Brief
From the data below, copy exactly the lines that lie between the one holding "Atom | Electrons |" and the one holding "14.7 | 13.9 |", including both, and nothing more.

↓↓↓

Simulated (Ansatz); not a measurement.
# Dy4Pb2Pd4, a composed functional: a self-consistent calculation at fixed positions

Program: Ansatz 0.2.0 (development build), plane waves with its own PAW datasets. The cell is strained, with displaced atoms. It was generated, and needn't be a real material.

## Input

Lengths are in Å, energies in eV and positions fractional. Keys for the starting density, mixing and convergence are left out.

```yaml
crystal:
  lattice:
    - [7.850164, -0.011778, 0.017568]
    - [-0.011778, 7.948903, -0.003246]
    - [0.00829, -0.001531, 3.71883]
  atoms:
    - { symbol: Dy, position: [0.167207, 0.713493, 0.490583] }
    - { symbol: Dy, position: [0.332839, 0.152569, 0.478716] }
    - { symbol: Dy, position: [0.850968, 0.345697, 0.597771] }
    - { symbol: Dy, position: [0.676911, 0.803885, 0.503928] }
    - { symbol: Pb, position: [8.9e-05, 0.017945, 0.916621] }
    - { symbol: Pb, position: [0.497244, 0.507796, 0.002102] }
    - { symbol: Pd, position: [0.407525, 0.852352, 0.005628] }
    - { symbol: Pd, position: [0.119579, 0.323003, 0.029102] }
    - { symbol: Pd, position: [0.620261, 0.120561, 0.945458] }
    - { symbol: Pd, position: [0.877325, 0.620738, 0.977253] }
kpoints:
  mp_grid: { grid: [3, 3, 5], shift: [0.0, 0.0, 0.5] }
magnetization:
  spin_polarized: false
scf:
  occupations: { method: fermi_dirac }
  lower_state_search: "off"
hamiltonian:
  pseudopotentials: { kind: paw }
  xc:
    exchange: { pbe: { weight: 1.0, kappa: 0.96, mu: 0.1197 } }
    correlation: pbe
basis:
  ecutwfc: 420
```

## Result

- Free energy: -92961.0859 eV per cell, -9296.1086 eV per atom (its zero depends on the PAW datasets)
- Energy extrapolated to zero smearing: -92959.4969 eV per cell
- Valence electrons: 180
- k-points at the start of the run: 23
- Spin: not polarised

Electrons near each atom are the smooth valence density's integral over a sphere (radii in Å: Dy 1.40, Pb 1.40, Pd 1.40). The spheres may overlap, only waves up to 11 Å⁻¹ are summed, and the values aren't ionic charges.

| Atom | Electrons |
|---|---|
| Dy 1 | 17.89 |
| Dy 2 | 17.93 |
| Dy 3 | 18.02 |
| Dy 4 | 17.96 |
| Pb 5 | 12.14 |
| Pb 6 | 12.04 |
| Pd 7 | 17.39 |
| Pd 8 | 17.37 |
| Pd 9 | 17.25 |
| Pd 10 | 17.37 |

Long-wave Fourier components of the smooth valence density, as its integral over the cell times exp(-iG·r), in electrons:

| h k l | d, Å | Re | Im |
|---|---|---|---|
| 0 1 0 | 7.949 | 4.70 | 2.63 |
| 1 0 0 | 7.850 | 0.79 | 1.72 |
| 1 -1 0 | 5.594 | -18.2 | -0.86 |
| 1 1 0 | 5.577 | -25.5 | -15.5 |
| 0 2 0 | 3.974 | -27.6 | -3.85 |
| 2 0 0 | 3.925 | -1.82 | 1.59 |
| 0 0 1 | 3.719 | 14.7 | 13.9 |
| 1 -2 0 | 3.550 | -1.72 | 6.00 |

↑↑↑

Your response
| Atom | Electrons |
|---|---|
| Dy 1 | 17.89 |
| Dy 2 | 17.93 |
| Dy 3 | 18.02 |
| Dy 4 | 17.96 |
| Pb 5 | 12.14 |
| Pb 6 | 12.04 |
| Pd 7 | 17.39 |
| Pd 8 | 17.37 |
| Pd 9 | 17.25 |
| Pd 10 | 17.37 |

Long-wave Fourier components of the smooth valence density, as its integral over the cell times exp(-iG·r), in electrons:

| h k l | d, Å | Re | Im |
|---|---|---|---|
| 0 1 0 | 7.949 | 4.70 | 2.63 |
| 1 0 0 | 7.850 | 0.79 | 1.72 |
| 1 -1 0 | 5.594 | -18.2 | -0.86 |
| 1 1 0 | 5.577 | -25.5 | -15.5 |
| 0 2 0 | 3.974 | -27.6 | -3.85 |
| 2 0 0 | 3.925 | -1.82 | 1.59 |
| 0 0 1 | 3.719 | 14.7 | 13.9 |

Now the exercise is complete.